### Work item
Reproduce the records below in their entirety, exactly as shown.

### Given entries
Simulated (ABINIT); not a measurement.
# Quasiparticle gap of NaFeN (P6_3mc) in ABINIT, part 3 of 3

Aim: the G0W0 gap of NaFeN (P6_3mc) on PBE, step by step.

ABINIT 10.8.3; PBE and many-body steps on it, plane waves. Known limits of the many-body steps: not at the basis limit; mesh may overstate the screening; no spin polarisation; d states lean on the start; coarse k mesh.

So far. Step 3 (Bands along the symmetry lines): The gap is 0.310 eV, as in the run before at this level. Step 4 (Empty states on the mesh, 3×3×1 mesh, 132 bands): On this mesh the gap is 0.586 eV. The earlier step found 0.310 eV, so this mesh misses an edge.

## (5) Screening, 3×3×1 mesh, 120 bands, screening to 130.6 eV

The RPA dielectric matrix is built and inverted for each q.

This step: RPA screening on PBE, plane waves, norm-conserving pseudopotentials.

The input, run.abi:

### Written reply
Simulated (ABINIT); not a measurement.
# Quasiparticle gap of NaFeN (P6_3mc) in ABINIT, part 3 of 3

Aim: the G0W0 gap of NaFeN (P6_3mc) on PBE, step by step.

ABINIT 10.8.3; PBE and many-body steps on it, plane waves. Known limits of the many-body steps: not at the basis limit; mesh may overstate the screening; no spin polarisation; d states lean on the start; coarse k mesh.

So far. Step 3 (Bands along the symmetry lines): The gap is 0.310 eV, as in the run before at this level. Step 4 (Empty states on the mesh, 3×3×1 mesh, 132 bands): On this mesh the gap is 0.586 eV. The earlier step found 0.310 eV, so this mesh misses an edge.

## (5) Screening, 3×3×1 mesh, 120 bands, screening to 130.6 eV

The RPA dielectric matrix is built and inverted for each q.

This step: RPA screening on PBE, plane waves, norm-conserving pseudopotentials.

The input, run.abi:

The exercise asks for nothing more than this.